WORK INSTRUCTION – The expected result is every entry, retyped character for character.

_ _ _ _
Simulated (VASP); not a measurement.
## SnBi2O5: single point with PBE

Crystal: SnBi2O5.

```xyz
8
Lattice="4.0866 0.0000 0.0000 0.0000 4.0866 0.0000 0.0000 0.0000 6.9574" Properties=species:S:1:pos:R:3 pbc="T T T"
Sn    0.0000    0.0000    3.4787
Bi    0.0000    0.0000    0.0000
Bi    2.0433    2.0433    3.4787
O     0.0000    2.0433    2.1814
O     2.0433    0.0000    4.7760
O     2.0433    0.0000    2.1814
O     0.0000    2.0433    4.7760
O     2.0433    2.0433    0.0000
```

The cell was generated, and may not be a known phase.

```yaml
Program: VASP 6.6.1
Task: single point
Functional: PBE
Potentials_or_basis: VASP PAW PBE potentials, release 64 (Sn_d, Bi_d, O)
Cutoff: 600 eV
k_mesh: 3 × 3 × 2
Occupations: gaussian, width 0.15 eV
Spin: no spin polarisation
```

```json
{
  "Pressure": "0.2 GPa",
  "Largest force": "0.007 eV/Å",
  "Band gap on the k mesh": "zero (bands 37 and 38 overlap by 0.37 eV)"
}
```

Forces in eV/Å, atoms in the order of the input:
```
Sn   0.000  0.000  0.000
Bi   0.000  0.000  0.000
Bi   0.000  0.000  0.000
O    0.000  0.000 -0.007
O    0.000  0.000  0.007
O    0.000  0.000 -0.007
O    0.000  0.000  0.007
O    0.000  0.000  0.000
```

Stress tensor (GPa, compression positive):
_ _ _ _

WORKED SOLUTION –
Simulated (VASP); not a measurement.
## SnBi2O5: single point with PBE

Crystal: SnBi2O5.

```xyz
8
Lattice="4.0866 0.0000 0.0000 0.0000 4.0866 0.0000 0.0000 0.0000 6.9574" Properties=species:S:1:pos:R:3 pbc="T T T"
Sn    0.0000    0.0000    3.4787
Bi    0.0000    0.0000    0.0000
Bi    2.0433    2.0433    3.4787
O     0.0000    2.0433    2.1814
O     2.0433    0.0000    4.7760
O     2.0433    0.0000    2.1814
O     0.0000    2.0433    4.7760
O     2.0433    2.0433    0.0000
```

The cell was generated, and may not be a known phase.

```yaml
Program: VASP 6.6.1
Task: single point
Functional: PBE
Potentials_or_basis: VASP PAW PBE potentials, release 64 (Sn_d, Bi_d, O)
Cutoff: 600 eV
k_mesh: 3 × 3 × 2
Occupations: gaussian, width 0.15 eV
Spin: no spin polarisation
```

```json
{
  "Pressure": "0.2 GPa",
  "Largest force": "0.007 eV/Å",
  "Band gap on the k mesh": "zero (bands 37 and 38 overlap by 0.37 eV)"
}
```

Forces in eV/Å, atoms in the order of the input:
```
Sn   0.000  0.000  0.000
Bi   0.000  0.000  0.000
Bi   0.000  0.000  0.000
O    0.000  0.000 -0.007
O    0.000  0.000  0.007
O    0.000  0.000 -0.007
O    0.000  0.000  0.007
O    0.000  0.000  0.000
```

Stress tensor (GPa, compression positive):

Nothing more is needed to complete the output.